● Task item:
Among the entries below, one stretch runs from the line that contains "shifts)**: -1.11 eV/atom" through the line that contains "- Bulk modulus". Repeat that stretch exactly, ends included, and only that.

= Beginning of Section =

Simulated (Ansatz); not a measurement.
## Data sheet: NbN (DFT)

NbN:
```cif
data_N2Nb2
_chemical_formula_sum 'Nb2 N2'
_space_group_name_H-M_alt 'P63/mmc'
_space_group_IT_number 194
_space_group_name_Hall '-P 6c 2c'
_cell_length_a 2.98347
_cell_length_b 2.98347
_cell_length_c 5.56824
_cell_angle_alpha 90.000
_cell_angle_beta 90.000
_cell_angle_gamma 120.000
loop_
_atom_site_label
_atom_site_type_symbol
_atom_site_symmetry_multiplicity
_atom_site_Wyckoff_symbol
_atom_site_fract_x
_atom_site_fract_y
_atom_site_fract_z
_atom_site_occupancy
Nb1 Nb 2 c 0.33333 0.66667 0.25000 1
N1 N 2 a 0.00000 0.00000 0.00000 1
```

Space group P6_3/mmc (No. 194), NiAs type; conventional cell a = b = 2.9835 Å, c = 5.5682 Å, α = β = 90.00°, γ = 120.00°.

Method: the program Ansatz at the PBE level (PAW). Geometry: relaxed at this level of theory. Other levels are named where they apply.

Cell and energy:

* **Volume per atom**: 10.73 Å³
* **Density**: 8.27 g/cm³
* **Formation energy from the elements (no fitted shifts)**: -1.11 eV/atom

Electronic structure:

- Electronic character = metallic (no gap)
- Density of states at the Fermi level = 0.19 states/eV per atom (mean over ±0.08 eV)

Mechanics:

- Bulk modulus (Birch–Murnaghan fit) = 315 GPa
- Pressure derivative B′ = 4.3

= End of Section =

● Response box:
* **Formation energy from the elements (no fitted shifts)**: -1.11 eV/atom

Electronic structure:

- Electronic character = metallic (no gap)
- Density of states at the Fermi level = 0.19 states/eV per atom (mean over ±0.08 eV)

Mechanics:

- Bulk modulus (Birch–Murnaghan fit) = 315 GPa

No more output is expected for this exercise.